***** DATA SUPPLIED *****

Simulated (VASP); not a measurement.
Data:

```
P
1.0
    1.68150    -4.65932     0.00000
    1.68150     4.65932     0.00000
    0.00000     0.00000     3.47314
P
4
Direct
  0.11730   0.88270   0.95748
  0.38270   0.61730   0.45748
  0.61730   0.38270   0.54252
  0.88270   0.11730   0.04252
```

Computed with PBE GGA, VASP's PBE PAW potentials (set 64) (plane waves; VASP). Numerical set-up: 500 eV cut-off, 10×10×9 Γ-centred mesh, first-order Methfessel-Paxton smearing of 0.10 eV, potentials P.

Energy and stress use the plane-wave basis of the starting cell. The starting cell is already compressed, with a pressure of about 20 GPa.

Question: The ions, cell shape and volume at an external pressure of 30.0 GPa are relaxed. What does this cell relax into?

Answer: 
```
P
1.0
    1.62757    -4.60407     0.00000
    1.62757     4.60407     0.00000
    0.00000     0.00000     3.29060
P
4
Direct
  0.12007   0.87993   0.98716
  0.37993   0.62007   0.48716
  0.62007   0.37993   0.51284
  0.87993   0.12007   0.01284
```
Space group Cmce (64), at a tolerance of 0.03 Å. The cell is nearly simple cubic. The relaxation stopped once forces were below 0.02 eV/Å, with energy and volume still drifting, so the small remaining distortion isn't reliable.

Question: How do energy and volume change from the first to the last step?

*****

=== REQUIREMENT ===
Give back, verbatim, the lines from the top of the entries above through the line containing "Energy and stress".

=== YOUR SOLUTION ===
Simulated (VASP); not a measurement.
Data:

```
P
1.0
    1.68150    -4.65932     0.00000
    1.68150     4.65932     0.00000
    0.00000     0.00000     3.47314
P
4
Direct
  0.11730   0.88270   0.95748
  0.38270   0.61730   0.45748
  0.61730   0.38270   0.54252
  0.88270   0.11730   0.04252
```

Computed with PBE GGA, VASP's PBE PAW potentials (set 64) (plane waves; VASP). Numerical set-up: 500 eV cut-off, 10×10×9 Γ-centred mesh, first-order Methfessel-Paxton smearing of 0.10 eV, potentials P.

Energy and stress use the plane-wave basis of the starting cell. The starting cell is already compressed, with a pressure of about 20 GPa.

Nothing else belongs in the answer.